» **WORK REQUEST**: Exact repetition is required: reproduce every line of the data.

..........
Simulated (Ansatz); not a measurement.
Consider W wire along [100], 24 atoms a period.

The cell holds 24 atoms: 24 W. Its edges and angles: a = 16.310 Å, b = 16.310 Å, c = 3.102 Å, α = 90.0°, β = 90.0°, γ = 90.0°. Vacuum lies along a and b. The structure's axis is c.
..........

» **RESULT**:
Simulated (Ansatz); not a measurement.
Consider W wire along [100], 24 atoms a period.

The cell holds 24 atoms: 24 W. Its edges and angles: a = 16.310 Å, b = 16.310 Å, c = 3.102 Å, α = 90.0°, β = 90.0°, γ = 90.0°. Vacuum lies along a and b. The structure's axis is c.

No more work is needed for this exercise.